_ _ _ _ _ _ _
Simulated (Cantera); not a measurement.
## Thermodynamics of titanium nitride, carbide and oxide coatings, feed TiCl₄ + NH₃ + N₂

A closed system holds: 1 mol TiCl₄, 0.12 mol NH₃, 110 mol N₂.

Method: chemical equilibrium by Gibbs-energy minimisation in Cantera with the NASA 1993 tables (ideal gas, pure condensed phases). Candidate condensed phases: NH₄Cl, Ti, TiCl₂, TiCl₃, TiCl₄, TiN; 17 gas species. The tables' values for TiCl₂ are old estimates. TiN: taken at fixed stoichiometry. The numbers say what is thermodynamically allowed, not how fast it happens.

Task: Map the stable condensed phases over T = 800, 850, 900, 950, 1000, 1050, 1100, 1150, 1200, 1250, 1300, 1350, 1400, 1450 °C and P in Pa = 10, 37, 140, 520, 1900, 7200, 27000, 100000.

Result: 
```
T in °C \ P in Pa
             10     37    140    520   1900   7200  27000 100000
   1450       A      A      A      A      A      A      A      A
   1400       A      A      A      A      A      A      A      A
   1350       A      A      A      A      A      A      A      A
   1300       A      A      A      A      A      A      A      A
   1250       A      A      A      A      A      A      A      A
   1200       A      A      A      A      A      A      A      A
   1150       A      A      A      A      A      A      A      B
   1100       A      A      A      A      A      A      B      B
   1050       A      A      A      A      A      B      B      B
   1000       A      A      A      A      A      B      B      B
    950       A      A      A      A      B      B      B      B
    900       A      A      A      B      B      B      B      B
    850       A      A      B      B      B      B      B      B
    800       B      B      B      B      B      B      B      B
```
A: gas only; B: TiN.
_ _ _ _ _ _ _

• _ACTIVITY_:
Only the lines from the beginning of the entries through the line bearing "A closed system" should be returned, each exactly as written.

• _PROBLEM SOLUTION_:
Simulated (Cantera); not a measurement.
## Thermodynamics of titanium nitride, carbide and oxide coatings, feed TiCl₄ + NH₃ + N₂

A closed system holds: 1 mol TiCl₄, 0.12 mol NH₃, 110 mol N₂.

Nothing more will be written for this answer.